▸ Entries provided:
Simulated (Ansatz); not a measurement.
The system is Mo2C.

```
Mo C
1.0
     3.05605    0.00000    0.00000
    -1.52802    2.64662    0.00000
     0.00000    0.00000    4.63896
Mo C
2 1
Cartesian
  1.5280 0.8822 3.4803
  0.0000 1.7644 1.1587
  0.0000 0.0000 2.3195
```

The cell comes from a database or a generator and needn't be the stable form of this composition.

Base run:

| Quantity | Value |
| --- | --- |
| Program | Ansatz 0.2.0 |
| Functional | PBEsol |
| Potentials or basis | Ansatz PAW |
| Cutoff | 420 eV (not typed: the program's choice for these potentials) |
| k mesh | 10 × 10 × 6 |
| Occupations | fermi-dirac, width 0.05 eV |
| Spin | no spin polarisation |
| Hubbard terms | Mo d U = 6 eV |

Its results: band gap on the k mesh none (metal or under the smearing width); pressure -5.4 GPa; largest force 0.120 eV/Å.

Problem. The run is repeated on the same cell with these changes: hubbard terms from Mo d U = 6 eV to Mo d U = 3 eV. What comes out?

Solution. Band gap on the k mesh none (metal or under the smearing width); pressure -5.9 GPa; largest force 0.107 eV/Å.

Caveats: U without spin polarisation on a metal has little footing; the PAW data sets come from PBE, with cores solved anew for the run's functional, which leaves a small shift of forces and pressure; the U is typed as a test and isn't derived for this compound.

▸ Required action: The records above should be given again in full, exactly as written.

▸ Answer space:
Simulated (Ansatz); not a measurement.
The system is Mo2C.

```
Mo C
1.0
     3.05605    0.00000    0.00000
    -1.52802    2.64662    0.00000
     0.00000    0.00000    4.63896
Mo C
2 1
Cartesian
  1.5280 0.8822 3.4803
  0.0000 1.7644 1.1587
  0.0000 0.0000 2.3195
```

The cell comes from a database or a generator and needn't be the stable form of this composition.

Base run:

| Quantity | Value |
| --- | --- |
| Program | Ansatz 0.2.0 |
| Functional | PBEsol |
| Potentials or basis | Ansatz PAW |
| Cutoff | 420 eV (not typed: the program's choice for these potentials) |
| k mesh | 10 × 10 × 6 |
| Occupations | fermi-dirac, width 0.05 eV |
| Spin | no spin polarisation |
| Hubbard terms | Mo d U = 6 eV |

Its results: band gap on the k mesh none (metal or under the smearing width); pressure -5.4 GPa; largest force 0.120 eV/Å.

Problem. The run is repeated on the same cell with these changes: hubbard terms from Mo d U = 6 eV to Mo d U = 3 eV. What comes out?

Solution. Band gap on the k mesh none (metal or under the smearing width); pressure -5.9 GPa; largest force 0.107 eV/Å.

Caveats: U without spin polarisation on a metal has little footing; the PAW data sets come from PBE, with cores solved anew for the run's functional, which leaves a small shift of forces and pressure; the U is typed as a test and isn't derived for this compound.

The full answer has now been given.